§ **Assignment**
Output only the stretch of the listing that starts at the line containing "The steps that" and ends at the line containing "-0.2 | – | metal |", reproduced exactly with both ends.

§ **Information shown**

- - - -

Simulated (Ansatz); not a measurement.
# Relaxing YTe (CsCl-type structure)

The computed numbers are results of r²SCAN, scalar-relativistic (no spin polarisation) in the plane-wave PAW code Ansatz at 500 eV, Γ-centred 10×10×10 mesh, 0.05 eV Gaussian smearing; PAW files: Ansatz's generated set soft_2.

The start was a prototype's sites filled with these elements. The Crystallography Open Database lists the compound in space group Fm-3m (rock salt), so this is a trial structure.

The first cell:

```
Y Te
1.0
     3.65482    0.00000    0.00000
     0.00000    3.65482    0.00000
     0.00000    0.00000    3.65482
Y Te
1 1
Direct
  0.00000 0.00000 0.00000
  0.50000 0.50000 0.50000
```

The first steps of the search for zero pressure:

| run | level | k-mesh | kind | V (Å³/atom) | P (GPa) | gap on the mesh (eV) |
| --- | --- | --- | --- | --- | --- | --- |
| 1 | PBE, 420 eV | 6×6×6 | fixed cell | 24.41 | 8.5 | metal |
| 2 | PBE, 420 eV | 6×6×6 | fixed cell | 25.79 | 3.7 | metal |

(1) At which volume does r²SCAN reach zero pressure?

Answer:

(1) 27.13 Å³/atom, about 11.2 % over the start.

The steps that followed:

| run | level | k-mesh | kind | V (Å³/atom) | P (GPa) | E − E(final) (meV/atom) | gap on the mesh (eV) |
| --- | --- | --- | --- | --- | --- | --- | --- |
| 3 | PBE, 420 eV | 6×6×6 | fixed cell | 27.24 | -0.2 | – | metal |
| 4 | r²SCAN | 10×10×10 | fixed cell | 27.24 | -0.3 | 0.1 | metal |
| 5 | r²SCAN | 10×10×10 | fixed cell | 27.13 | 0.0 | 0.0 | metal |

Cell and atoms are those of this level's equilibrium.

- - - -

§ **Your response**
The steps that followed:

| run | level | k-mesh | kind | V (Å³/atom) | P (GPa) | E − E(final) (meV/atom) | gap on the mesh (eV) |
| --- | --- | --- | --- | --- | --- | --- | --- |
| 3 | PBE, 420 eV | 6×6×6 | fixed cell | 27.24 | -0.2 | – | metal |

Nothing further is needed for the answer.